+===+

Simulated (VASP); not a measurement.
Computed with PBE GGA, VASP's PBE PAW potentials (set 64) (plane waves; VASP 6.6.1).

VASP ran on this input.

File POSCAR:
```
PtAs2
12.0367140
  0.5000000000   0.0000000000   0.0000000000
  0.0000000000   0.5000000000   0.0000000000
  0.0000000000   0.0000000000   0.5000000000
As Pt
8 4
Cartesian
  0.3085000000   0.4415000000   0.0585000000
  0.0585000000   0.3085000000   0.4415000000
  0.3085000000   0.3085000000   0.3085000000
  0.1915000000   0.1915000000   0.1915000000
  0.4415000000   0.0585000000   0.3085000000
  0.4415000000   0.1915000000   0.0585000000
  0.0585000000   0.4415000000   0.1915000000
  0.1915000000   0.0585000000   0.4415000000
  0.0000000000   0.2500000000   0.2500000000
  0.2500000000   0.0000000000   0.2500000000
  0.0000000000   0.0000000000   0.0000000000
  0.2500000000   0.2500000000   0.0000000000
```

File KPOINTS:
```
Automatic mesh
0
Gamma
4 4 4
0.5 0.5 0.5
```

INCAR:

+===+

Exercise
The entire listing above, every line of it, should be copied out exactly.

Response box
Simulated (VASP); not a measurement.
Computed with PBE GGA, VASP's PBE PAW potentials (set 64) (plane waves; VASP 6.6.1).

VASP ran on this input.

File POSCAR:
```
PtAs2
12.0367140
  0.5000000000   0.0000000000   0.0000000000
  0.0000000000   0.5000000000   0.0000000000
  0.0000000000   0.0000000000   0.5000000000
As Pt
8 4
Cartesian
  0.3085000000   0.4415000000   0.0585000000
  0.0585000000   0.3085000000   0.4415000000
  0.3085000000   0.3085000000   0.3085000000
  0.1915000000   0.1915000000   0.1915000000
  0.4415000000   0.0585000000   0.3085000000
  0.4415000000   0.1915000000   0.0585000000
  0.0585000000   0.4415000000   0.1915000000
  0.1915000000   0.0585000000   0.4415000000
  0.0000000000   0.2500000000   0.2500000000
  0.2500000000   0.0000000000   0.2500000000
  0.0000000000   0.0000000000   0.0000000000
  0.2500000000   0.2500000000   0.0000000000
```

File KPOINTS:
```
Automatic mesh
0
Gamma
4 4 4
0.5 0.5 0.5
```

INCAR:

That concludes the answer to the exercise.